### TASK ITEM
Your job is to set down the listing again exactly as it stands.

### RECORDED DATA ###

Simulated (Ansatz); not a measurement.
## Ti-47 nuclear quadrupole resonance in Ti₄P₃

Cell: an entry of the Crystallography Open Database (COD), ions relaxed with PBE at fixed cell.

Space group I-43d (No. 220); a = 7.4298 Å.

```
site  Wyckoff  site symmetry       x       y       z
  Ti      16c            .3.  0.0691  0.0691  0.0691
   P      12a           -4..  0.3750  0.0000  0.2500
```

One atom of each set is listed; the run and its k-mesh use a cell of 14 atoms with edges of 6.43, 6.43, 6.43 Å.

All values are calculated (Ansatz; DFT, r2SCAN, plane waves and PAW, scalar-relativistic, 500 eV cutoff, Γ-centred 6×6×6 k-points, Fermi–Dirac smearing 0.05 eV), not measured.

###

### EXERCISE RESPONSE
Simulated (Ansatz); not a measurement.
## Ti-47 nuclear quadrupole resonance in Ti₄P₃

Cell: an entry of the Crystallography Open Database (COD), ions relaxed with PBE at fixed cell.

Space group I-43d (No. 220); a = 7.4298 Å.

```
site  Wyckoff  site symmetry       x       y       z
  Ti      16c            .3.  0.0691  0.0691  0.0691
   P      12a           -4..  0.3750  0.0000  0.2500
```

One atom of each set is listed; the run and its k-mesh use a cell of 14 atoms with edges of 6.43, 6.43, 6.43 Å.

All values are calculated (Ansatz; DFT, r2SCAN, plane waves and PAW, scalar-relativistic, 500 eV cutoff, Γ-centred 6×6×6 k-points, Fermi–Dirac smearing 0.05 eV), not measured.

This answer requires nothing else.